|---|

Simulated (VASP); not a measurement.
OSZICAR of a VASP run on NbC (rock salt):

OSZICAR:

|---|

WORK ORDER =
The full set of records should be duplicated exactly.

YOUR RESPONSE =
Simulated (VASP); not a measurement.
OSZICAR of a VASP run on NbC (rock salt):

OSZICAR:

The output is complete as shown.